- Opening Delimiter -

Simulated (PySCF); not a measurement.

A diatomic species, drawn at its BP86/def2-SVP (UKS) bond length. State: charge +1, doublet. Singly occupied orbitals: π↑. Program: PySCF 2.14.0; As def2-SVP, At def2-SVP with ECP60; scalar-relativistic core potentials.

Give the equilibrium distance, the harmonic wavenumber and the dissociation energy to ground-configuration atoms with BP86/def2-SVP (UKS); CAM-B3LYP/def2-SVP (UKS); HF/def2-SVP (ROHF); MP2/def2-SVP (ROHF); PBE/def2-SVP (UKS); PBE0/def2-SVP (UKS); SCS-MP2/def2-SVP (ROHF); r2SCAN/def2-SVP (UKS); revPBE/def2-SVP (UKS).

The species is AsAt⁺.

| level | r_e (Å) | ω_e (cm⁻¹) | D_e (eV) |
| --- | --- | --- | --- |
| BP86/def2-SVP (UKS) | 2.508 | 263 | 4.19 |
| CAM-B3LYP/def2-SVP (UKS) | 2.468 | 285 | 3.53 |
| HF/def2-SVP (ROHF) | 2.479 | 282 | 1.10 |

- Closing Delimiter -

## Exercise
Repeat, word for word, the lines above between the line holding "The species is AsAt⁺." and the line holding "285 | 3.53 |", inclusive; omit everything else.

## Exercise solution
The species is AsAt⁺.

| level | r_e (Å) | ω_e (cm⁻¹) | D_e (eV) |
| --- | --- | --- | --- |
| BP86/def2-SVP (UKS) | 2.508 | 263 | 4.19 |
| CAM-B3LYP/def2-SVP (UKS) | 2.468 | 285 | 3.53 |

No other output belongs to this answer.